- Activity
Set down the complete data exactly as it appears below.

##### Data provided

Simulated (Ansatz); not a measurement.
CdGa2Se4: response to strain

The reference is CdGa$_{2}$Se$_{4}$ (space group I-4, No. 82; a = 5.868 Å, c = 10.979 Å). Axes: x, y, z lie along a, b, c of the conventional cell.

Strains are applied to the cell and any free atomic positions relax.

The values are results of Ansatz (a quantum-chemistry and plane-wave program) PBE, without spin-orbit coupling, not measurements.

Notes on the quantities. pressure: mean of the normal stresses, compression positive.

##########

- Expected answer
Simulated (Ansatz); not a measurement.
CdGa2Se4: response to strain

The reference is CdGa$_{2}$Se$_{4}$ (space group I-4, No. 82; a = 5.868 Å, c = 10.979 Å). Axes: x, y, z lie along a, b, c of the conventional cell.

Strains are applied to the cell and any free atomic positions relax.

The values are results of Ansatz (a quantum-chemistry and plane-wave program) PBE, without spin-orbit coupling, not measurements.

Notes on the quantities. pressure: mean of the normal stresses, compression positive.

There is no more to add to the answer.